### BRIEF
The line containing "# Se4Cm2, r2SCAN: a" marks the end: quote every line from the start of the records below through it, word for word.

### RECORDS SHOWN

◇ ◇ ◇ ◇

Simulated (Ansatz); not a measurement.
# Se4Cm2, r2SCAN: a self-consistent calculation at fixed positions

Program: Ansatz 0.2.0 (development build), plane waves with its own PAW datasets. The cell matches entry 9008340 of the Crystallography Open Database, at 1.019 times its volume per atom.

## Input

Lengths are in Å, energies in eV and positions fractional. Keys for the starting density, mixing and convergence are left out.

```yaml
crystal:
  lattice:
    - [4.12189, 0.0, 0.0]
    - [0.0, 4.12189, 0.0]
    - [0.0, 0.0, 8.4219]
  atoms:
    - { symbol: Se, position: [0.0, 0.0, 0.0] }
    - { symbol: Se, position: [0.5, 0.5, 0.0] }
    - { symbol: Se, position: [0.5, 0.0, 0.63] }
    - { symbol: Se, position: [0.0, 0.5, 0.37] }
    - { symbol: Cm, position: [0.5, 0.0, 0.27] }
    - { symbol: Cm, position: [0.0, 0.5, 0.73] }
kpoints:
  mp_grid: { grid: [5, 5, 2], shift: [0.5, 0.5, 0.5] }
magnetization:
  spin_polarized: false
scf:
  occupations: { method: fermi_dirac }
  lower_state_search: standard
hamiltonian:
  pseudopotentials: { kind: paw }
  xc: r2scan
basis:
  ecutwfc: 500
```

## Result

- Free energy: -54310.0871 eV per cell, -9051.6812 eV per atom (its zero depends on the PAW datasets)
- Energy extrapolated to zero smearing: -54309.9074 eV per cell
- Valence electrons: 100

◇ ◇ ◇ ◇

### ANSWER SECTION
Simulated (Ansatz); not a measurement.
# Se4Cm2, r2SCAN: a self-consistent calculation at fixed positions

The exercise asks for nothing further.